(ASSIGNMENT):
Given the entries below, please return each one exactly.

(EXTRACTED DATA):
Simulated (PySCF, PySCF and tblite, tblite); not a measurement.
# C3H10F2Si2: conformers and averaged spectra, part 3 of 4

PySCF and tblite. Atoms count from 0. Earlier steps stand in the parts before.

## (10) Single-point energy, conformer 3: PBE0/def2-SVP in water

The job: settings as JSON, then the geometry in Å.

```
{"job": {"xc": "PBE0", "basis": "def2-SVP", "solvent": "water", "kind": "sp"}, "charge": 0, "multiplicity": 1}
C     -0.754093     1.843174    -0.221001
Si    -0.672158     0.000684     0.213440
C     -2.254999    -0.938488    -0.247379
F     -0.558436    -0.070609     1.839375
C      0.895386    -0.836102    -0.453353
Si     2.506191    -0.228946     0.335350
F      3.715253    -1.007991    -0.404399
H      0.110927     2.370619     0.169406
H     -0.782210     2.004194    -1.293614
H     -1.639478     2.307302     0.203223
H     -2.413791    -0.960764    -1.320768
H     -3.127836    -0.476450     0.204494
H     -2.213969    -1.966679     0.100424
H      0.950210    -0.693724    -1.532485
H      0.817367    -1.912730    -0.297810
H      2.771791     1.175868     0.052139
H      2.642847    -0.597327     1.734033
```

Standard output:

(SOLUTION):
Simulated (PySCF, PySCF and tblite, tblite); not a measurement.
# C3H10F2Si2: conformers and averaged spectra, part 3 of 4

PySCF and tblite. Atoms count from 0. Earlier steps stand in the parts before.

## (10) Single-point energy, conformer 3: PBE0/def2-SVP in water

The job: settings as JSON, then the geometry in Å.

```
{"job": {"xc": "PBE0", "basis": "def2-SVP", "solvent": "water", "kind": "sp"}, "charge": 0, "multiplicity": 1}
C     -0.754093     1.843174    -0.221001
Si    -0.672158     0.000684     0.213440
C     -2.254999    -0.938488    -0.247379
F     -0.558436    -0.070609     1.839375
C      0.895386    -0.836102    -0.453353
Si     2.506191    -0.228946     0.335350
F      3.715253    -1.007991    -0.404399
H      0.110927     2.370619     0.169406
H     -0.782210     2.004194    -1.293614
H     -1.639478     2.307302     0.203223
H     -2.413791    -0.960764    -1.320768
H     -3.127836    -0.476450     0.204494
H     -2.213969    -1.966679     0.100424
H      0.950210    -0.693724    -1.532485
H      0.817367    -1.912730    -0.297810
H      2.771791     1.175868     0.052139
H      2.642847    -0.597327     1.734033
```

Standard output:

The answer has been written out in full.